_Extracted records_
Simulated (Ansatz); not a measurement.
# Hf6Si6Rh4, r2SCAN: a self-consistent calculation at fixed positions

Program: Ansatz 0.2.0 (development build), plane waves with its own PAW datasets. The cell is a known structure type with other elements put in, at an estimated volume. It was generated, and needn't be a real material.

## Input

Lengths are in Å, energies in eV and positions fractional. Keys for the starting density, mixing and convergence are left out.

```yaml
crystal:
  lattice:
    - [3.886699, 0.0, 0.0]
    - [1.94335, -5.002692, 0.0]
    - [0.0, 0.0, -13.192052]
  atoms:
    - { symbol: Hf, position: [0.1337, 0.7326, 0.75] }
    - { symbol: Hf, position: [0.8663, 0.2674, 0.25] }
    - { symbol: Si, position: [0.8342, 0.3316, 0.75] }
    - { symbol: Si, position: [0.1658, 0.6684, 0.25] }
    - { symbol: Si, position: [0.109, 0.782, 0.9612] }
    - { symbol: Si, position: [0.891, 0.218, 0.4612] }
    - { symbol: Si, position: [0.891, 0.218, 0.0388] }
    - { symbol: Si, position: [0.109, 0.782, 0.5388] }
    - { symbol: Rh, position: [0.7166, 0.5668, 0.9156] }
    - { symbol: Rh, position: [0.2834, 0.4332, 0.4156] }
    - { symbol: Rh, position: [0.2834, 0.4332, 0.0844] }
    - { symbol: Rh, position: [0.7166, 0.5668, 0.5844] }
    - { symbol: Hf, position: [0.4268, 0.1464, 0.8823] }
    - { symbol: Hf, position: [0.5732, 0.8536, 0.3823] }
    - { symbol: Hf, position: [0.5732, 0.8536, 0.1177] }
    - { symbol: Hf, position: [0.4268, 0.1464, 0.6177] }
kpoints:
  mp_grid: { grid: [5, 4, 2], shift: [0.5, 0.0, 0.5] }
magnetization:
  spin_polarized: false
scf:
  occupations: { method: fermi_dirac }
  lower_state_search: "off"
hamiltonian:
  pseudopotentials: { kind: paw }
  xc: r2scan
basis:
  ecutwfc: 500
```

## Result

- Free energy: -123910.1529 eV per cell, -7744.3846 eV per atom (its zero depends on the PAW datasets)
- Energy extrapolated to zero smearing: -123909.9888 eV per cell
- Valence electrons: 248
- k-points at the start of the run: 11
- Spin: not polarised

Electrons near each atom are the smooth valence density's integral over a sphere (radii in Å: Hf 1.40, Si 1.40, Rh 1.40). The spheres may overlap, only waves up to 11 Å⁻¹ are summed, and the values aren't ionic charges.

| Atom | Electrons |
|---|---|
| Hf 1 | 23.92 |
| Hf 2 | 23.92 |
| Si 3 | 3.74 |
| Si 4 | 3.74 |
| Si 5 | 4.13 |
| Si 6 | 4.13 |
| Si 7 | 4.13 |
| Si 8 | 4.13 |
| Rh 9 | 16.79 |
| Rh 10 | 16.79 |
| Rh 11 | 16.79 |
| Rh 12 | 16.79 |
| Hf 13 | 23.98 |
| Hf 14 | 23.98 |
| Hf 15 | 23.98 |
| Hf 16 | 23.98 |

_Work order_
Reproduce the listing above exactly, but only from its first line through the line holding "- Spin: not polarised"; both of those lines are included.

_Task answer_
Simulated (Ansatz); not a measurement.
# Hf6Si6Rh4, r2SCAN: a self-consistent calculation at fixed positions

Program: Ansatz 0.2.0 (development build), plane waves with its own PAW datasets. The cell is a known structure type with other elements put in, at an estimated volume. It was generated, and needn't be a real material.

## Input

Lengths are in Å, energies in eV and positions fractional. Keys for the starting density, mixing and convergence are left out.

```yaml
crystal:
  lattice:
    - [3.886699, 0.0, 0.0]
    - [1.94335, -5.002692, 0.0]
    - [0.0, 0.0, -13.192052]
  atoms:
    - { symbol: Hf, position: [0.1337, 0.7326, 0.75] }
    - { symbol: Hf, position: [0.8663, 0.2674, 0.25] }
    - { symbol: Si, position: [0.8342, 0.3316, 0.75] }
    - { symbol: Si, position: [0.1658, 0.6684, 0.25] }
    - { symbol: Si, position: [0.109, 0.782, 0.9612] }
    - { symbol: Si, position: [0.891, 0.218, 0.4612] }
    - { symbol: Si, position: [0.891, 0.218, 0.0388] }
    - { symbol: Si, position: [0.109, 0.782, 0.5388] }
    - { symbol: Rh, position: [0.7166, 0.5668, 0.9156] }
    - { symbol: Rh, position: [0.2834, 0.4332, 0.4156] }
    - { symbol: Rh, position: [0.2834, 0.4332, 0.0844] }
    - { symbol: Rh, position: [0.7166, 0.5668, 0.5844] }
    - { symbol: Hf, position: [0.4268, 0.1464, 0.8823] }
    - { symbol: Hf, position: [0.5732, 0.8536, 0.3823] }
    - { symbol: Hf, position: [0.5732, 0.8536, 0.1177] }
    - { symbol: Hf, position: [0.4268, 0.1464, 0.6177] }
kpoints:
  mp_grid: { grid: [5, 4, 2], shift: [0.5, 0.0, 0.5] }
magnetization:
  spin_polarized: false
scf:
  occupations: { method: fermi_dirac }
  lower_state_search: "off"
hamiltonian:
  pseudopotentials: { kind: paw }
  xc: r2scan
basis:
  ecutwfc: 500
```

## Result

- Free energy: -123910.1529 eV per cell, -7744.3846 eV per atom (its zero depends on the PAW datasets)
- Energy extrapolated to zero smearing: -123909.9888 eV per cell
- Valence electrons: 248
- k-points at the start of the run: 11
- Spin: not polarised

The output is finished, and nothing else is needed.